Given entries:

###

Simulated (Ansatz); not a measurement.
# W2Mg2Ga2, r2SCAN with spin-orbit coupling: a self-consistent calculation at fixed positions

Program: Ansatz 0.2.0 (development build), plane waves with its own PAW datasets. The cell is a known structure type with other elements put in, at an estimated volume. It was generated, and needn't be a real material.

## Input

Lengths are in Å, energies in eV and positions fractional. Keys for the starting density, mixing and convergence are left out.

###

Work instruction: Start with the first line of the data and print every line exactly. The line containing "# W2Mg2Ga2, r2SCAN" is the last one to include.

Reply:
Simulated (Ansatz); not a measurement.
# W2Mg2Ga2, r2SCAN with spin-orbit coupling: a self-consistent calculation at fixed positions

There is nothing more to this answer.